_Action item_
After the line containing "These are static", write nothing more; before it, reproduce every line of the material below exactly, starting with the first.

##### Records supplied #####

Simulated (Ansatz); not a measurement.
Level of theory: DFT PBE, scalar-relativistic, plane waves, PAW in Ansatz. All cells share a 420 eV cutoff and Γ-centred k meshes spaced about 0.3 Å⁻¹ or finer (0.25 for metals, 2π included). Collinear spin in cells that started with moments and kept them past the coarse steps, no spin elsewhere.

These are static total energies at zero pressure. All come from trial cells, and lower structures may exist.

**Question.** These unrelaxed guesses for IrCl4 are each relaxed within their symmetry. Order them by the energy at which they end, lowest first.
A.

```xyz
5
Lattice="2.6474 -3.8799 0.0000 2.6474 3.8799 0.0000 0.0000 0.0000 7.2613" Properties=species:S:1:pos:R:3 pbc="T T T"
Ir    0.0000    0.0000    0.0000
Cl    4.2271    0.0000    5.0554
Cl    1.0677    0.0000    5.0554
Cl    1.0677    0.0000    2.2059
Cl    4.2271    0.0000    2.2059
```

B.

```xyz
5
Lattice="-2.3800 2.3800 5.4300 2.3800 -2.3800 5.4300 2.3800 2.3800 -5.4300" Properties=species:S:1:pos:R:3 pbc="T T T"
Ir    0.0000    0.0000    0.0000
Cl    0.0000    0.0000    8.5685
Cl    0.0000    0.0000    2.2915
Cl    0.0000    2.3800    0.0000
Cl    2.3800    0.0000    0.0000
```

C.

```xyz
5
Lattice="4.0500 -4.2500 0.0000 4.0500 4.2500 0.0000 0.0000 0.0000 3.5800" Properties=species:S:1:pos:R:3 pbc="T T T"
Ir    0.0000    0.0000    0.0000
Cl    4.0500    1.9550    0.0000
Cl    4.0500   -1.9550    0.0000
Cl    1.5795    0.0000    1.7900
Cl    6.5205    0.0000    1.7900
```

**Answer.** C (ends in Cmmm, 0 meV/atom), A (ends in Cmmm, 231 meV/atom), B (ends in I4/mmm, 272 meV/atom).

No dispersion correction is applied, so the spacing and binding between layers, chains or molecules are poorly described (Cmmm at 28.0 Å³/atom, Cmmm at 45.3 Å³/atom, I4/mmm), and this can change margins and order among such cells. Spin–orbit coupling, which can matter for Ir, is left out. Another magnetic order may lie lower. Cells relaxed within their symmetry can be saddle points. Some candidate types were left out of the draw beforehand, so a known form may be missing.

#####

_Problem solution_
Simulated (Ansatz); not a measurement.
Level of theory: DFT PBE, scalar-relativistic, plane waves, PAW in Ansatz. All cells share a 420 eV cutoff and Γ-centred k meshes spaced about 0.3 Å⁻¹ or finer (0.25 for metals, 2π included). Collinear spin in cells that started with moments and kept them past the coarse steps, no spin elsewhere.

These are static total energies at zero pressure. All come from trial cells, and lower structures may exist.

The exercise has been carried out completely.